**STUDY MATERIAL**
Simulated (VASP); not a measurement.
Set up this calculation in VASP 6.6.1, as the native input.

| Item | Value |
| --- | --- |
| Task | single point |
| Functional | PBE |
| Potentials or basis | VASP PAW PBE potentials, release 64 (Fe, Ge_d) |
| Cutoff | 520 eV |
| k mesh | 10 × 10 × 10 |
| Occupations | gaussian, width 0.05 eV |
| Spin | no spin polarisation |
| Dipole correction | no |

**ACTIVITY**
Return the material in full. Each line must match.

**YOUR RESPONSE**
Simulated (VASP); not a measurement.
Set up this calculation in VASP 6.6.1, as the native input.

| Item | Value |
| --- | --- |
| Task | single point |
| Functional | PBE |
| Potentials or basis | VASP PAW PBE potentials, release 64 (Fe, Ge_d) |
| Cutoff | 520 eV |
| k mesh | 10 × 10 × 10 |
| Occupations | gaussian, width 0.05 eV |
| Spin | no spin polarisation |
| Dipole correction | no |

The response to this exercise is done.